**Activity:** Write the data out again, exactly as given.

——————————

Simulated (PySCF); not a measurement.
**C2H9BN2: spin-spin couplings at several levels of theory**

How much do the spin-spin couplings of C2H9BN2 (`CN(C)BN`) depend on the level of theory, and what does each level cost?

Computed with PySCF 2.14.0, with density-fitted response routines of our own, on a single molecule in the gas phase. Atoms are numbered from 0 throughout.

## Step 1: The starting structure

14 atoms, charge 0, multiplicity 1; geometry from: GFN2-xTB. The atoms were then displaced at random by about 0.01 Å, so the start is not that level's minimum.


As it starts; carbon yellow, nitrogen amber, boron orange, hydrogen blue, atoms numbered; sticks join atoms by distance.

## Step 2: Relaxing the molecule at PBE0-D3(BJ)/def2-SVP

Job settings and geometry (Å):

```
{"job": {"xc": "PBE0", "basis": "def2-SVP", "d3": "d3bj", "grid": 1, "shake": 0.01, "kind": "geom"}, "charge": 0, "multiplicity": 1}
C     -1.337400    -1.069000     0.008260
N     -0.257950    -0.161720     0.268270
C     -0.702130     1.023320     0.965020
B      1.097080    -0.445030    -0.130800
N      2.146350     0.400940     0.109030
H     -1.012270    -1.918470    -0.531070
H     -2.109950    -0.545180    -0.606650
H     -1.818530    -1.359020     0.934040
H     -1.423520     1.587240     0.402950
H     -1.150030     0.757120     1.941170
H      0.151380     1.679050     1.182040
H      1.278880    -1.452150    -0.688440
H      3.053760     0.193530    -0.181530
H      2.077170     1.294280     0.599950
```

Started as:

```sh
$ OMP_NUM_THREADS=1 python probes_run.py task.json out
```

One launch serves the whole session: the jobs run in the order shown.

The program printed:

——————————

**Written solution:**
Simulated (PySCF); not a measurement.
**C2H9BN2: spin-spin couplings at several levels of theory**

How much do the spin-spin couplings of C2H9BN2 (`CN(C)BN`) depend on the level of theory, and what does each level cost?

Computed with PySCF 2.14.0, with density-fitted response routines of our own, on a single molecule in the gas phase. Atoms are numbered from 0 throughout.

## Step 1: The starting structure

14 atoms, charge 0, multiplicity 1; geometry from: GFN2-xTB. The atoms were then displaced at random by about 0.01 Å, so the start is not that level's minimum.


As it starts; carbon yellow, nitrogen amber, boron orange, hydrogen blue, atoms numbered; sticks join atoms by distance.

## Step 2: Relaxing the molecule at PBE0-D3(BJ)/def2-SVP

Job settings and geometry (Å):

```
{"job": {"xc": "PBE0", "basis": "def2-SVP", "d3": "d3bj", "grid": 1, "shake": 0.01, "kind": "geom"}, "charge": 0, "multiplicity": 1}
C     -1.337400    -1.069000     0.008260
N     -0.257950    -0.161720     0.268270
C     -0.702130     1.023320     0.965020
B      1.097080    -0.445030    -0.130800
N      2.146350     0.400940     0.109030
H     -1.012270    -1.918470    -0.531070
H     -2.109950    -0.545180    -0.606650
H     -1.818530    -1.359020     0.934040
H     -1.423520     1.587240     0.402950
H     -1.150030     0.757120     1.941170
H      0.151380     1.679050     1.182040
H      1.278880    -1.452150    -0.688440
H      3.053760     0.193530    -0.181530
H      2.077170     1.294280     0.599950
```

Started as:

```sh
$ OMP_NUM_THREADS=1 python probes_run.py task.json out
```

One launch serves the whole session: the jobs run in the order shown.

The program printed:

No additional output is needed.